-- Material provided follows --

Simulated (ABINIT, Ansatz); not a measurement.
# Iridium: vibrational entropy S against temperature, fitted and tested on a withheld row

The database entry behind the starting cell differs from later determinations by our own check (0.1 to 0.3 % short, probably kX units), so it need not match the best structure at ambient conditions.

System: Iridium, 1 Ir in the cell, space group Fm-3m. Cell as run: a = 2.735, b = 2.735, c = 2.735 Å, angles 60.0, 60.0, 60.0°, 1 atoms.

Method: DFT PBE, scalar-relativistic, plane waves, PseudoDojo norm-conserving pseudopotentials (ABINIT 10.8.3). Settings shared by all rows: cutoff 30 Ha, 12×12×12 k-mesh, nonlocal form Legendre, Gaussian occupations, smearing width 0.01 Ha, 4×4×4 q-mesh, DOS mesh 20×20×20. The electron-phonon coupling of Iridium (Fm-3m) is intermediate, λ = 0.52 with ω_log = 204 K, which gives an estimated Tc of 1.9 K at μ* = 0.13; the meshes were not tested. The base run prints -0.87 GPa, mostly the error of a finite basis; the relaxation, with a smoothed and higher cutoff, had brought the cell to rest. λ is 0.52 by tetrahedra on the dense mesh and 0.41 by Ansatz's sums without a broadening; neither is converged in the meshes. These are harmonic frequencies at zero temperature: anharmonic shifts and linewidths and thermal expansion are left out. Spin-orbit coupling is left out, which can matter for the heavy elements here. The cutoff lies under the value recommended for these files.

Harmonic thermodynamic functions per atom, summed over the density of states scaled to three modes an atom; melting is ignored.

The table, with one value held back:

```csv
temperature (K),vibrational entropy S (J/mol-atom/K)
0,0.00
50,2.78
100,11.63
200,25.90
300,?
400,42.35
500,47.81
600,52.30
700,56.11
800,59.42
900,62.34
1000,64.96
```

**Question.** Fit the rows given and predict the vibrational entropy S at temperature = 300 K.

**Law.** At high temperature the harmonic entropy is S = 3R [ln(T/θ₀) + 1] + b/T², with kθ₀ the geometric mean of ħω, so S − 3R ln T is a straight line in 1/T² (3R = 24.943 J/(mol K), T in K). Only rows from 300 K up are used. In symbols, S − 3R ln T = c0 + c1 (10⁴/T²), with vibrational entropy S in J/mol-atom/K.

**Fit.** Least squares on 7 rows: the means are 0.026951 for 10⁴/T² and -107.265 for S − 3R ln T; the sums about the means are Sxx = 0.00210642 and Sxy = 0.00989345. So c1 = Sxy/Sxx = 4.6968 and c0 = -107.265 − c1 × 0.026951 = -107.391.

-- Material provided concluded --

_Task item:_ Every line from the start of the listing through the line with "temperature = 300 K." should be reproduced exactly, and no other line.

_Answer box:_
Simulated (ABINIT, Ansatz); not a measurement.
# Iridium: vibrational entropy S against temperature, fitted and tested on a withheld row

The database entry behind the starting cell differs from later determinations by our own check (0.1 to 0.3 % short, probably kX units), so it need not match the best structure at ambient conditions.

System: Iridium, 1 Ir in the cell, space group Fm-3m. Cell as run: a = 2.735, b = 2.735, c = 2.735 Å, angles 60.0, 60.0, 60.0°, 1 atoms.

Method: DFT PBE, scalar-relativistic, plane waves, PseudoDojo norm-conserving pseudopotentials (ABINIT 10.8.3). Settings shared by all rows: cutoff 30 Ha, 12×12×12 k-mesh, nonlocal form Legendre, Gaussian occupations, smearing width 0.01 Ha, 4×4×4 q-mesh, DOS mesh 20×20×20. The electron-phonon coupling of Iridium (Fm-3m) is intermediate, λ = 0.52 with ω_log = 204 K, which gives an estimated Tc of 1.9 K at μ* = 0.13; the meshes were not tested. The base run prints -0.87 GPa, mostly the error of a finite basis; the relaxation, with a smoothed and higher cutoff, had brought the cell to rest. λ is 0.52 by tetrahedra on the dense mesh and 0.41 by Ansatz's sums without a broadening; neither is converged in the meshes. These are harmonic frequencies at zero temperature: anharmonic shifts and linewidths and thermal expansion are left out. Spin-orbit coupling is left out, which can matter for the heavy elements here. The cutoff lies under the value recommended for these files.

Harmonic thermodynamic functions per atom, summed over the density of states scaled to three modes an atom; melting is ignored.

The table, with one value held back:

```csv
temperature (K),vibrational entropy S (J/mol-atom/K)
0,0.00
50,2.78
100,11.63
200,25.90
300,?
400,42.35
500,47.81
600,52.30
700,56.11
800,59.42
900,62.34
1000,64.96
```

**Question.** Fit the rows given and predict the vibrational entropy S at temperature = 300 K.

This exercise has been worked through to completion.